◆ **Data supplied**
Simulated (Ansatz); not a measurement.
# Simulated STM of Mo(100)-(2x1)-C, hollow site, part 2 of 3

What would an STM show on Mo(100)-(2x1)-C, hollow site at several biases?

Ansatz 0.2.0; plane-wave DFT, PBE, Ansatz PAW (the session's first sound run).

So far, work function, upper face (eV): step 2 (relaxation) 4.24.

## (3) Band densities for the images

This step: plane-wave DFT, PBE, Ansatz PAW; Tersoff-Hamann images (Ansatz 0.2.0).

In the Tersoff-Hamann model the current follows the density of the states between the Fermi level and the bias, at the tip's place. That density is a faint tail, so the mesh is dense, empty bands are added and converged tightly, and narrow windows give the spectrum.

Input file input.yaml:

◆ **Assigned task**
Would you restate each of the entries word for word?

◆ **Answer box**
Simulated (Ansatz); not a measurement.
# Simulated STM of Mo(100)-(2x1)-C, hollow site, part 2 of 3

What would an STM show on Mo(100)-(2x1)-C, hollow site at several biases?

Ansatz 0.2.0; plane-wave DFT, PBE, Ansatz PAW (the session's first sound run).

So far, work function, upper face (eV): step 2 (relaxation) 4.24.

## (3) Band densities for the images

This step: plane-wave DFT, PBE, Ansatz PAW; Tersoff-Hamann images (Ansatz 0.2.0).

In the Tersoff-Hamann model the current follows the density of the states between the Fermi level and the bias, at the tip's place. That density is a faint tail, so the mesh is dense, empty bands are added and converged tightly, and narrow windows give the spectrum.

Input file input.yaml:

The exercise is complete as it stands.